■ Exercise
Give back exactly the lines that run from the beginning of the entries to the line containing "0.02 | 1.73 |", both included, and nothing else.

=== Section Start ===

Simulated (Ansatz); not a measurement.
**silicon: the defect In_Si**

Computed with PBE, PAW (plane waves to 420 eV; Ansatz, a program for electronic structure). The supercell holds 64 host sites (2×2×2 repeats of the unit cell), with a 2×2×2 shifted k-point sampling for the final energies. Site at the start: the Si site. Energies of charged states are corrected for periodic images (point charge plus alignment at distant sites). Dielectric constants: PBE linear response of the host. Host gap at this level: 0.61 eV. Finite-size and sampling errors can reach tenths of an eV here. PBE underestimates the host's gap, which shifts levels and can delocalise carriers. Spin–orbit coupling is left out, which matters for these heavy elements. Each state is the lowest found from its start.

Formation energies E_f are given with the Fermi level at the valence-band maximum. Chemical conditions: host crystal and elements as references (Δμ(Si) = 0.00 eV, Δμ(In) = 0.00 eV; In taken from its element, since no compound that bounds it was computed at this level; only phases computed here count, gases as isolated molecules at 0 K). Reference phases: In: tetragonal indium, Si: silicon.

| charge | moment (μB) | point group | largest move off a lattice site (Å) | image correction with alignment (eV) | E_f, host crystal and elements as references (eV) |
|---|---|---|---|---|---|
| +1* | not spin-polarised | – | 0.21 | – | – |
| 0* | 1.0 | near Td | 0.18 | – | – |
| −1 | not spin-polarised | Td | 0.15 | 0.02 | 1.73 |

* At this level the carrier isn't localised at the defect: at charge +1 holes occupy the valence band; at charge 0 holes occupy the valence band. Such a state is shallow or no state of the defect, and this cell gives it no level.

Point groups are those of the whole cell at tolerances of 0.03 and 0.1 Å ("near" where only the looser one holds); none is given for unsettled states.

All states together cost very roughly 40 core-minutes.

=== Section End ===

■ Expected answer
Simulated (Ansatz); not a measurement.
**silicon: the defect In_Si**

Computed with PBE, PAW (plane waves to 420 eV; Ansatz, a program for electronic structure). The supercell holds 64 host sites (2×2×2 repeats of the unit cell), with a 2×2×2 shifted k-point sampling for the final energies. Site at the start: the Si site. Energies of charged states are corrected for periodic images (point charge plus alignment at distant sites). Dielectric constants: PBE linear response of the host. Host gap at this level: 0.61 eV. Finite-size and sampling errors can reach tenths of an eV here. PBE underestimates the host's gap, which shifts levels and can delocalise carriers. Spin–orbit coupling is left out, which matters for these heavy elements. Each state is the lowest found from its start.

Formation energies E_f are given with the Fermi level at the valence-band maximum. Chemical conditions: host crystal and elements as references (Δμ(Si) = 0.00 eV, Δμ(In) = 0.00 eV; In taken from its element, since no compound that bounds it was computed at this level; only phases computed here count, gases as isolated molecules at 0 K). Reference phases: In: tetragonal indium, Si: silicon.

| charge | moment (μB) | point group | largest move off a lattice site (Å) | image correction with alignment (eV) | E_f, host crystal and elements as references (eV) |
|---|---|---|---|---|---|
| +1* | not spin-polarised | – | 0.21 | – | – |
| 0* | 1.0 | near Td | 0.18 | – | – |
| −1 | not spin-polarised | Td | 0.15 | 0.02 | 1.73 |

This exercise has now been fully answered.